Segment Open
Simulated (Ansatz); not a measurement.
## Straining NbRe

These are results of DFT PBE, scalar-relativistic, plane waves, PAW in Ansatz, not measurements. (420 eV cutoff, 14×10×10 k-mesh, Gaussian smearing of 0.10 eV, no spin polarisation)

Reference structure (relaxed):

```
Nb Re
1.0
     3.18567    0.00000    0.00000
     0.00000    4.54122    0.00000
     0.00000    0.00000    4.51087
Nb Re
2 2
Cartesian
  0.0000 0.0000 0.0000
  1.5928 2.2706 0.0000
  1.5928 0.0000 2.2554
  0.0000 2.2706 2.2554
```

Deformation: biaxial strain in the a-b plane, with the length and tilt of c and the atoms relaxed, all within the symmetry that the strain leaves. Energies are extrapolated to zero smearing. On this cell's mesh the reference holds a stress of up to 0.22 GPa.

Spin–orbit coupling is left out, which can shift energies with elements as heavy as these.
Segment Closed

* **REQUIREMENT**:
Leaving every word in place, output the whole listing above.

* **WRITTEN RESPONSE**:
Simulated (Ansatz); not a measurement.
## Straining NbRe

These are results of DFT PBE, scalar-relativistic, plane waves, PAW in Ansatz, not measurements. (420 eV cutoff, 14×10×10 k-mesh, Gaussian smearing of 0.10 eV, no spin polarisation)

Reference structure (relaxed):

```
Nb Re
1.0
     3.18567    0.00000    0.00000
     0.00000    4.54122    0.00000
     0.00000    0.00000    4.51087
Nb Re
2 2
Cartesian
  0.0000 0.0000 0.0000
  1.5928 2.2706 0.0000
  1.5928 0.0000 2.2554
  0.0000 2.2706 2.2554
```

Deformation: biaxial strain in the a-b plane, with the length and tilt of c and the atoms relaxed, all within the symmetry that the strain leaves. Energies are extrapolated to zero smearing. On this cell's mesh the reference holds a stress of up to 0.22 GPa.

Spin–orbit coupling is left out, which can shift energies with elements as heavy as these.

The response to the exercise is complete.